▸ Assigned task: For this exercise, repeat the listing below from its first line through the line containing "Figure 1. The", exactly as written.

▸ Data section:
►

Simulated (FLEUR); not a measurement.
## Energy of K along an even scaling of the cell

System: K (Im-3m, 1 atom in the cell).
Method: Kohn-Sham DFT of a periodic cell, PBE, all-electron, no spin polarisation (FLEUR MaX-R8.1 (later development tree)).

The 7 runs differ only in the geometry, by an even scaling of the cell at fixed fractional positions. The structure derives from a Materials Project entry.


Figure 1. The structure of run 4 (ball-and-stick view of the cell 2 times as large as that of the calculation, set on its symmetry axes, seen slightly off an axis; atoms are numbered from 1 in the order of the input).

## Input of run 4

◄

▸ Answer section:
Simulated (FLEUR); not a measurement.
## Energy of K along an even scaling of the cell

System: K (Im-3m, 1 atom in the cell).
Method: Kohn-Sham DFT of a periodic cell, PBE, all-electron, no spin polarisation (FLEUR MaX-R8.1 (later development tree)).

The 7 runs differ only in the geometry, by an even scaling of the cell at fixed fractional positions. The structure derives from a Materials Project entry.


Figure 1. The structure of run 4 (ball-and-stick view of the cell 2 times as large as that of the calculation, set on its symmetry axes, seen slightly off an axis; atoms are numbered from 1 in the order of the input).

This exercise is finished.